STUDY MATERIAL
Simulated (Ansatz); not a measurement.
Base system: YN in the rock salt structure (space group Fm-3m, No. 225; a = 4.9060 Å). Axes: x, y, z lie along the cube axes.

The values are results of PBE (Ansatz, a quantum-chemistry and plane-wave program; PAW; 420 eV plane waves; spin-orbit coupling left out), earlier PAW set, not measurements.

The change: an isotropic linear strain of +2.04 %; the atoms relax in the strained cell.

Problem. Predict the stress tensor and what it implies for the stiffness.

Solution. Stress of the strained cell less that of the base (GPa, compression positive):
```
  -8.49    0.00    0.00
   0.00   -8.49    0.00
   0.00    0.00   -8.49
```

BRIEF
In this exercise, reproduce the material word for word, in full.

TASK SOLUTION
Simulated (Ansatz); not a measurement.
Base system: YN in the rock salt structure (space group Fm-3m, No. 225; a = 4.9060 Å). Axes: x, y, z lie along the cube axes.

The values are results of PBE (Ansatz, a quantum-chemistry and plane-wave program; PAW; 420 eV plane waves; spin-orbit coupling left out), earlier PAW set, not measurements.

The change: an isotropic linear strain of +2.04 %; the atoms relax in the strained cell.

Problem. Predict the stress tensor and what it implies for the stiffness.

Solution. Stress of the strained cell less that of the base (GPa, compression positive):
```
  -8.49    0.00    0.00
   0.00   -8.49    0.00
   0.00    0.00   -8.49
```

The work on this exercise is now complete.